##### Extracted entries

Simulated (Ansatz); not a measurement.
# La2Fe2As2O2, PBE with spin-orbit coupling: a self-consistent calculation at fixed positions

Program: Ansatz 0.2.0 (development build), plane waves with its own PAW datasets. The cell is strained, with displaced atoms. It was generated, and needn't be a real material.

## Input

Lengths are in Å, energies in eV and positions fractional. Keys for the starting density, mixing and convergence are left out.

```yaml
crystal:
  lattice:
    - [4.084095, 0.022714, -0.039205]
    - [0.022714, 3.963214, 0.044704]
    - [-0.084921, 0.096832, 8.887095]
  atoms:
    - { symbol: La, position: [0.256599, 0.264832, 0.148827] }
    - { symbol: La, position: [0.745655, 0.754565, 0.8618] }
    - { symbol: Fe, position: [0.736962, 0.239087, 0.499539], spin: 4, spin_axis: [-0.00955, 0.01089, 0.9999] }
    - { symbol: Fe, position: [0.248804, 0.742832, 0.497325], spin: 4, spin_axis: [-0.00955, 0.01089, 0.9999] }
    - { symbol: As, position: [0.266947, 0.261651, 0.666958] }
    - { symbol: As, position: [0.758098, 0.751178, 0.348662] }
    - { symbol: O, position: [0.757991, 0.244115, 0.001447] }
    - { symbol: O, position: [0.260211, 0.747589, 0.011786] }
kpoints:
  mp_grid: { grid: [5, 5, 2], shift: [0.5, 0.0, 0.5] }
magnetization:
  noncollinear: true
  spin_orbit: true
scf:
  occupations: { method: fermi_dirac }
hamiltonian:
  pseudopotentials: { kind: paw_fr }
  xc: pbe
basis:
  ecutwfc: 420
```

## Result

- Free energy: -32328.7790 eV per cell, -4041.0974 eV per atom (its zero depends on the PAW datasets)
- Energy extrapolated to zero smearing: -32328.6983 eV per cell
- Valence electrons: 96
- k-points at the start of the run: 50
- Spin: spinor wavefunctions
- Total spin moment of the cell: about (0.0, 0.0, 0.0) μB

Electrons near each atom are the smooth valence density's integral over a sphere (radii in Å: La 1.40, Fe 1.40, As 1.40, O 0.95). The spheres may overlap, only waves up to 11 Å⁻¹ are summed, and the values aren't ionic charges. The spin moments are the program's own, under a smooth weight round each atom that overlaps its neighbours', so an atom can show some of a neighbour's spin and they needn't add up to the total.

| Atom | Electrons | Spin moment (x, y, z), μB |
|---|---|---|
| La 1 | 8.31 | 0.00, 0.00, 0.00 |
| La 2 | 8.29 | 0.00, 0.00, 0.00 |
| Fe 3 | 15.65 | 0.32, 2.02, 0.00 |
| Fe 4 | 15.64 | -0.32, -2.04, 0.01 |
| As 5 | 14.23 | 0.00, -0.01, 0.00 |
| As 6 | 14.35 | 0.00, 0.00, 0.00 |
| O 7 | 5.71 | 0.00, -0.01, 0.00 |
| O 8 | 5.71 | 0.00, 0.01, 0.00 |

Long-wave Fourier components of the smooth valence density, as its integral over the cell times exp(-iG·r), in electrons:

##########

Transcribe exactly, and only, the lines from the opening line of the records through the line containing "# La2Fe2As2O2, PBE".

Simulated (Ansatz); not a measurement.
# La2Fe2As2O2, PBE with spin-orbit coupling: a self-consistent calculation at fixed positions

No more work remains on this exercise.